REQUIREMENT: In full and without alteration, write out the data below.

EXTRACTED INFORMATION:
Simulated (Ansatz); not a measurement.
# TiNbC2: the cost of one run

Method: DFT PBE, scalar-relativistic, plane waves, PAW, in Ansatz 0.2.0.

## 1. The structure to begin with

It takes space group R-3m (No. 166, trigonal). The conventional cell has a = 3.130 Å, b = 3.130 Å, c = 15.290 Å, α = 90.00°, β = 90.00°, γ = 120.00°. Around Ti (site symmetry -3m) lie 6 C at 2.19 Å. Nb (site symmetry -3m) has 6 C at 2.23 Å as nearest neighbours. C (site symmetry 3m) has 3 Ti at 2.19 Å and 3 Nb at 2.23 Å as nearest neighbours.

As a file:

REPLY:
Simulated (Ansatz); not a measurement.
# TiNbC2: the cost of one run

Method: DFT PBE, scalar-relativistic, plane waves, PAW, in Ansatz 0.2.0.

## 1. The structure to begin with

It takes space group R-3m (No. 166, trigonal). The conventional cell has a = 3.130 Å, b = 3.130 Å, c = 15.290 Å, α = 90.00°, β = 90.00°, γ = 120.00°. Around Ti (site symmetry -3m) lie 6 C at 2.19 Å. Nb (site symmetry -3m) has 6 C at 2.23 Å as nearest neighbours. C (site symmetry 3m) has 3 Ti at 2.19 Å and 3 Nb at 2.23 Å as nearest neighbours.

As a file:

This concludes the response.